## Work order
The answer should consist of every line of the material, repeated verbatim.

┄┄┄┄┄┄┄┄┄┄
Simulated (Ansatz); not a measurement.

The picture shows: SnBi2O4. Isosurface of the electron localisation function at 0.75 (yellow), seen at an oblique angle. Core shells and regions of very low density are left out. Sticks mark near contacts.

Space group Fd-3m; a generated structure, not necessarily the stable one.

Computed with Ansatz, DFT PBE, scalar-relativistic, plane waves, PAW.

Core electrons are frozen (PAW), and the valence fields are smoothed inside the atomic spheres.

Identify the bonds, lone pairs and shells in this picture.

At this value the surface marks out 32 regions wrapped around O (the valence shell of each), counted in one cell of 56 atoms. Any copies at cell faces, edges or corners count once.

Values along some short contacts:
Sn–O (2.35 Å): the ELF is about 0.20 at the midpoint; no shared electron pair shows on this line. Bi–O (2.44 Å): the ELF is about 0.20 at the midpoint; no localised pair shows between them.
┄┄┄┄┄┄┄┄┄┄

## Written solution
Simulated (Ansatz); not a measurement.

The picture shows: SnBi2O4. Isosurface of the electron localisation function at 0.75 (yellow), seen at an oblique angle. Core shells and regions of very low density are left out. Sticks mark near contacts.

Space group Fd-3m; a generated structure, not necessarily the stable one.

Computed with Ansatz, DFT PBE, scalar-relativistic, plane waves, PAW.

Core electrons are frozen (PAW), and the valence fields are smoothed inside the atomic spheres.

Identify the bonds, lone pairs and shells in this picture.

At this value the surface marks out 32 regions wrapped around O (the valence shell of each), counted in one cell of 56 atoms. Any copies at cell faces, edges or corners count once.

Values along some short contacts:
Sn–O (2.35 Å): the ELF is about 0.20 at the midpoint; no shared electron pair shows on this line. Bi–O (2.44 Å): the ELF is about 0.20 at the midpoint; no localised pair shows between them.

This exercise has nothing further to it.